• Action item:
Print out every entry that follows, exactly as written.

[Start of Attachment]

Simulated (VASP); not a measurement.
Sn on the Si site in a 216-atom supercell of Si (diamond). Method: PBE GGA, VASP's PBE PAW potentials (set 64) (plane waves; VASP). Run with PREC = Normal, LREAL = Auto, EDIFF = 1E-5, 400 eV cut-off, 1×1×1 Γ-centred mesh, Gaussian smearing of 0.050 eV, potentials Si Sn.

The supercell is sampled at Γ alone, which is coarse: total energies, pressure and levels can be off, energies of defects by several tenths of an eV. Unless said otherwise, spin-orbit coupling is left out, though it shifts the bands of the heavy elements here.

[End of Attachment]

• Exercise response:
Simulated (VASP); not a measurement.
Sn on the Si site in a 216-atom supercell of Si (diamond). Method: PBE GGA, VASP's PBE PAW potentials (set 64) (plane waves; VASP). Run with PREC = Normal, LREAL = Auto, EDIFF = 1E-5, 400 eV cut-off, 1×1×1 Γ-centred mesh, Gaussian smearing of 0.050 eV, potentials Si Sn.

The supercell is sampled at Γ alone, which is coarse: total energies, pressure and levels can be off, energies of defects by several tenths of an eV. Unless said otherwise, spin-orbit coupling is left out, though it shifts the bands of the heavy elements here.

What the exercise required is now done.